Given the entries that follow, write out exactly the lines starting at the one containing "# The band structure" and ending at the one containing "GaP (space group", both ends included, and only those.

□ □ □ □

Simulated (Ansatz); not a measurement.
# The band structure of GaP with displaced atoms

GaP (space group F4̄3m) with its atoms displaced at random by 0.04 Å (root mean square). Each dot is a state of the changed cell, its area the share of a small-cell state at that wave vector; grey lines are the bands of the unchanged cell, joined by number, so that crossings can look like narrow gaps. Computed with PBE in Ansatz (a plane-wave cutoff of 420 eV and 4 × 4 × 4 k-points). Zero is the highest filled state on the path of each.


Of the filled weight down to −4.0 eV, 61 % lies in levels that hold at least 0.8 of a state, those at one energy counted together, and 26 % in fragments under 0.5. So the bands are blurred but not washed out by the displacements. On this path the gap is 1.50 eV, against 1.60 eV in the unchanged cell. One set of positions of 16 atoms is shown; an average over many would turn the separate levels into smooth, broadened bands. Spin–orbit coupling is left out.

□ □ □ □

PROBLEM SOLUTION:
# The band structure of GaP with displaced atoms

GaP (space group F4̄3m) with its atoms displaced at random by 0.04 Å (root mean square). Each dot is a state of the changed cell, its area the share of a small-cell state at that wave vector; grey lines are the bands of the unchanged cell, joined by number, so that crossings can look like narrow gaps. Computed with PBE in Ansatz (a plane-wave cutoff of 420 eV and 4 × 4 × 4 k-points). Zero is the highest filled state on the path of each.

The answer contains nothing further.